:: PROVIDED INFORMATION ::
+ + + +
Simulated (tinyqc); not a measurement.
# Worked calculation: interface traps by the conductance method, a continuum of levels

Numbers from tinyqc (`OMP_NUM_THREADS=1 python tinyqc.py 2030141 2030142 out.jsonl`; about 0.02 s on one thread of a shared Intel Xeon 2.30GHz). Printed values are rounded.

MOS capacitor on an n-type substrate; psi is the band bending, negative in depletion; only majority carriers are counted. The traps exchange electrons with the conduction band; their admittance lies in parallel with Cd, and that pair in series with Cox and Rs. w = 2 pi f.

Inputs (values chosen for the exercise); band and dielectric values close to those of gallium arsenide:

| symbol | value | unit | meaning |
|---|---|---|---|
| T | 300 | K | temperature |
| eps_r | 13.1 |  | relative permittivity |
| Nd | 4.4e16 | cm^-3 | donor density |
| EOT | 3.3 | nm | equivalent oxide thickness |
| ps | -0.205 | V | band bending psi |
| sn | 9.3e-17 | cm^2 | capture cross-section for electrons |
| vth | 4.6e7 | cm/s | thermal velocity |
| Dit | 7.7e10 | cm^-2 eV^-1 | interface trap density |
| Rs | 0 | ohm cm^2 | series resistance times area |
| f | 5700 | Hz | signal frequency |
+ + + +

:: REQUIREMENT ::
Return the complete material exactly as it reads.

:: ANSWER SPACE ::
Simulated (tinyqc); not a measurement.
# Worked calculation: interface traps by the conductance method, a continuum of levels

Numbers from tinyqc (`OMP_NUM_THREADS=1 python tinyqc.py 2030141 2030142 out.jsonl`; about 0.02 s on one thread of a shared Intel Xeon 2.30GHz). Printed values are rounded.

MOS capacitor on an n-type substrate; psi is the band bending, negative in depletion; only majority carriers are counted. The traps exchange electrons with the conduction band; their admittance lies in parallel with Cd, and that pair in series with Cox and Rs. w = 2 pi f.

Inputs (values chosen for the exercise); band and dielectric values close to those of gallium arsenide:

| symbol | value | unit | meaning |
|---|---|---|---|
| T | 300 | K | temperature |
| eps_r | 13.1 |  | relative permittivity |
| Nd | 4.4e16 | cm^-3 | donor density |
| EOT | 3.3 | nm | equivalent oxide thickness |
| ps | -0.205 | V | band bending psi |
| sn | 9.3e-17 | cm^2 | capture cross-section for electrons |
| vth | 4.6e7 | cm/s | thermal velocity |
| Dit | 7.7e10 | cm^-2 eV^-1 | interface trap density |
| Rs | 0 | ohm cm^2 | series resistance times area |
| f | 5700 | Hz | signal frequency |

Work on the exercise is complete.